> _Dataset entries_
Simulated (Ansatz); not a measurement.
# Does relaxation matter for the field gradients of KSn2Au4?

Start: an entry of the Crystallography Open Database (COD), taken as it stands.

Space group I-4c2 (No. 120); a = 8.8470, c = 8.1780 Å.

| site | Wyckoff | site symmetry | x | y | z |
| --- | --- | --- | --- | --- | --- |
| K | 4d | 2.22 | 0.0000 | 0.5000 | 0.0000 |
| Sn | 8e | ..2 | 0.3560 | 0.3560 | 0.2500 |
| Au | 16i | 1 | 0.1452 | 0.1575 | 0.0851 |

> _Requirement_
Write out each line of the data above again, exactly as given.

> _Written reply_
Simulated (Ansatz); not a measurement.
# Does relaxation matter for the field gradients of KSn2Au4?

Start: an entry of the Crystallography Open Database (COD), taken as it stands.

Space group I-4c2 (No. 120); a = 8.8470, c = 8.1780 Å.

| site | Wyckoff | site symmetry | x | y | z |
| --- | --- | --- | --- | --- | --- |
| K | 4d | 2.22 | 0.0000 | 0.5000 | 0.0000 |
| Sn | 8e | ..2 | 0.3560 | 0.3560 | 0.2500 |
| Au | 16i | 1 | 0.1452 | 0.1575 | 0.0851 |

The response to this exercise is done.